INFORMATION GIVEN:
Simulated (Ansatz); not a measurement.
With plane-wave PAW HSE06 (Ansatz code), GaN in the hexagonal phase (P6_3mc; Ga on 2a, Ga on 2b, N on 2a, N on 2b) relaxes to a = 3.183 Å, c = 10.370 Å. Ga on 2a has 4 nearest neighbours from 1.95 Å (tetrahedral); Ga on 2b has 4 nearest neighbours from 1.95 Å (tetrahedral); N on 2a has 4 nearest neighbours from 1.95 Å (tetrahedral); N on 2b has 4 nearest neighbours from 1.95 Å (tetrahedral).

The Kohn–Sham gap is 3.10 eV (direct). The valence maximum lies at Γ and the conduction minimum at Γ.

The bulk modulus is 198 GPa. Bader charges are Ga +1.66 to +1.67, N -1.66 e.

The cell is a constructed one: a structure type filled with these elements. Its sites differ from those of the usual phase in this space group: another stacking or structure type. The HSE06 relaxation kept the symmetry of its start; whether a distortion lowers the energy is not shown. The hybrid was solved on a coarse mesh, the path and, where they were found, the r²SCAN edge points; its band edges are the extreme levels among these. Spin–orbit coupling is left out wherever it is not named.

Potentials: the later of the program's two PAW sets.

WORK INSTRUCTION: Copy the listing above. Match every line exactly.

WRITTEN REPLY:
Simulated (Ansatz); not a measurement.
With plane-wave PAW HSE06 (Ansatz code), GaN in the hexagonal phase (P6_3mc; Ga on 2a, Ga on 2b, N on 2a, N on 2b) relaxes to a = 3.183 Å, c = 10.370 Å. Ga on 2a has 4 nearest neighbours from 1.95 Å (tetrahedral); Ga on 2b has 4 nearest neighbours from 1.95 Å (tetrahedral); N on 2a has 4 nearest neighbours from 1.95 Å (tetrahedral); N on 2b has 4 nearest neighbours from 1.95 Å (tetrahedral).

The Kohn–Sham gap is 3.10 eV (direct). The valence maximum lies at Γ and the conduction minimum at Γ.

The bulk modulus is 198 GPa. Bader charges are Ga +1.66 to +1.67, N -1.66 e.

The cell is a constructed one: a structure type filled with these elements. Its sites differ from those of the usual phase in this space group: another stacking or structure type. The HSE06 relaxation kept the symmetry of its start; whether a distortion lowers the energy is not shown. The hybrid was solved on a coarse mesh, the path and, where they were found, the r²SCAN edge points; its band edges are the extreme levels among these. Spin–orbit coupling is left out wherever it is not named.

Potentials: the later of the program's two PAW sets.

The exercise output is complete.